Required action: Print the records below from the first line through the line containing "Atoms are counted", both included, word for word.

· · · · ·

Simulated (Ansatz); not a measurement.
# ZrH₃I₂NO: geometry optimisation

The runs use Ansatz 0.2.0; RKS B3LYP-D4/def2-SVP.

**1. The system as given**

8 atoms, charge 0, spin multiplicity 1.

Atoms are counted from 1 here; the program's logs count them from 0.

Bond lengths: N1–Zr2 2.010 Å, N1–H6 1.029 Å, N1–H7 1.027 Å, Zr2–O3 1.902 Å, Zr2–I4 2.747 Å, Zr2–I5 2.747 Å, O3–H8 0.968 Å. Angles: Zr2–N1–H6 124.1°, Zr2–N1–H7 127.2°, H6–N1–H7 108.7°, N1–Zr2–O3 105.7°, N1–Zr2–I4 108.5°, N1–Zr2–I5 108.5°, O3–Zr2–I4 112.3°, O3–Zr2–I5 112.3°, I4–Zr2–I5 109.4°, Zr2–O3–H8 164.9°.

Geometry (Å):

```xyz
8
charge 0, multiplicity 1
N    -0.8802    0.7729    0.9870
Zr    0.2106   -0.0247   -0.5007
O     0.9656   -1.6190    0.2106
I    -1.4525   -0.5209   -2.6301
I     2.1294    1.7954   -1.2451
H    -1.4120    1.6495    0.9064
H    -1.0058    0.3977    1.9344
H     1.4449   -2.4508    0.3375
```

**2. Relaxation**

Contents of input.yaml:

· · · · ·

Task result:
Simulated (Ansatz); not a measurement.
# ZrH₃I₂NO: geometry optimisation

The runs use Ansatz 0.2.0; RKS B3LYP-D4/def2-SVP.

**1. The system as given**

8 atoms, charge 0, spin multiplicity 1.

Atoms are counted from 1 here; the program's logs count them from 0.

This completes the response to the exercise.